**EXERCISE:** Repeat the listing below word for word, leaving nothing out.

**DATASET RECORDS:**
___
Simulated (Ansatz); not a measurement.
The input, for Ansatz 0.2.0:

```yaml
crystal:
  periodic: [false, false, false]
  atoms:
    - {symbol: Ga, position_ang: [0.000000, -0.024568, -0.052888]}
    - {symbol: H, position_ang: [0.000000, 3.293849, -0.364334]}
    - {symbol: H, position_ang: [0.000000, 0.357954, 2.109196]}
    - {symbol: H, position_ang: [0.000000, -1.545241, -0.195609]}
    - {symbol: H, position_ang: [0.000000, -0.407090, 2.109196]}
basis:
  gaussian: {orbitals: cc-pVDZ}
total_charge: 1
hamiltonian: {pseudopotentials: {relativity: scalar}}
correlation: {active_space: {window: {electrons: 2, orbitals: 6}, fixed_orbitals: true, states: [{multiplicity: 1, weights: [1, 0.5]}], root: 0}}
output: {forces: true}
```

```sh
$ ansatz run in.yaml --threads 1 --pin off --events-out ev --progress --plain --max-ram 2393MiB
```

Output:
___

**SOLUTION:**
Simulated (Ansatz); not a measurement.
The input, for Ansatz 0.2.0:

```yaml
crystal:
  periodic: [false, false, false]
  atoms:
    - {symbol: Ga, position_ang: [0.000000, -0.024568, -0.052888]}
    - {symbol: H, position_ang: [0.000000, 3.293849, -0.364334]}
    - {symbol: H, position_ang: [0.000000, 0.357954, 2.109196]}
    - {symbol: H, position_ang: [0.000000, -1.545241, -0.195609]}
    - {symbol: H, position_ang: [0.000000, -0.407090, 2.109196]}
basis:
  gaussian: {orbitals: cc-pVDZ}
total_charge: 1
hamiltonian: {pseudopotentials: {relativity: scalar}}
correlation: {active_space: {window: {electrons: 2, orbitals: 6}, fixed_orbitals: true, states: [{multiplicity: 1, weights: [1, 0.5]}], root: 0}}
output: {forces: true}
```

```sh
$ ansatz run in.yaml --threads 1 --pin off --events-out ev --progress --plain --max-ram 2393MiB
```

Output:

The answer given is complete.